* Action item
Retype all of the entries precisely.

*****

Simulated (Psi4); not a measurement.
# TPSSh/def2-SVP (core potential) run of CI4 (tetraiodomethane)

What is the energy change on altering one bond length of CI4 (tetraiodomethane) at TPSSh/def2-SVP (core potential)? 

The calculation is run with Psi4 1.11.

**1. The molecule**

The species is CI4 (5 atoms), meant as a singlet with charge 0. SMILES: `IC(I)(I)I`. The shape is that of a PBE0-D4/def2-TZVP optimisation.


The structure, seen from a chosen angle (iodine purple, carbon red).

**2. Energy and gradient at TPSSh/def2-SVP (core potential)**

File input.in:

*****

* Task response
Simulated (Psi4); not a measurement.
# TPSSh/def2-SVP (core potential) run of CI4 (tetraiodomethane)

What is the energy change on altering one bond length of CI4 (tetraiodomethane) at TPSSh/def2-SVP (core potential)? 

The calculation is run with Psi4 1.11.

**1. The molecule**

The species is CI4 (5 atoms), meant as a singlet with charge 0. SMILES: `IC(I)(I)I`. The shape is that of a PBE0-D4/def2-TZVP optimisation.


The structure, seen from a chosen angle (iodine purple, carbon red).

**2. Energy and gradient at TPSSh/def2-SVP (core potential)**

File input.in:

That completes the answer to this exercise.